= = =
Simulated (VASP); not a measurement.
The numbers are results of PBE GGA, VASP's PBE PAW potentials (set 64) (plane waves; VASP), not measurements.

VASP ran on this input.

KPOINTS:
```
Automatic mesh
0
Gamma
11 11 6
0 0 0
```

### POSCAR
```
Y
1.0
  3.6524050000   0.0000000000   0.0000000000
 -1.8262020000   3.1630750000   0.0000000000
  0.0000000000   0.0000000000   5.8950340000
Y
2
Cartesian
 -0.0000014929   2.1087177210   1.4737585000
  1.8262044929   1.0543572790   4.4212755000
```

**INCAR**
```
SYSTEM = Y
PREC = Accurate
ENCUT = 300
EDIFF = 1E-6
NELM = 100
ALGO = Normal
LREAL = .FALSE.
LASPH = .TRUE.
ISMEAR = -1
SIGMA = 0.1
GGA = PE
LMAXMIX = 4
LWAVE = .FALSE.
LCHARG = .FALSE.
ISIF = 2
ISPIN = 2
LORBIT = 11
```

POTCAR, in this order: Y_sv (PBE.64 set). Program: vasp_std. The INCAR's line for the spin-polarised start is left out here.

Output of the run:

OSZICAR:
= = =

ASSIGNED TASK: In the lines above, every record is to be repeated exactly.

RESPONSE BOX:
Simulated (VASP); not a measurement.
The numbers are results of PBE GGA, VASP's PBE PAW potentials (set 64) (plane waves; VASP), not measurements.

VASP ran on this input.

KPOINTS:
```
Automatic mesh
0
Gamma
11 11 6
0 0 0
```

### POSCAR
```
Y
1.0
  3.6524050000   0.0000000000   0.0000000000
 -1.8262020000   3.1630750000   0.0000000000
  0.0000000000   0.0000000000   5.8950340000
Y
2
Cartesian
 -0.0000014929   2.1087177210   1.4737585000
  1.8262044929   1.0543572790   4.4212755000
```

**INCAR**
```
SYSTEM = Y
PREC = Accurate
ENCUT = 300
EDIFF = 1E-6
NELM = 100
ALGO = Normal
LREAL = .FALSE.
LASPH = .TRUE.
ISMEAR = -1
SIGMA = 0.1
GGA = PE
LMAXMIX = 4
LWAVE = .FALSE.
LCHARG = .FALSE.
ISIF = 2
ISPIN = 2
LORBIT = 11
```

POTCAR, in this order: Y_sv (PBE.64 set). Program: vasp_std. The INCAR's line for the spin-polarised start is left out here.

Output of the run:

OSZICAR:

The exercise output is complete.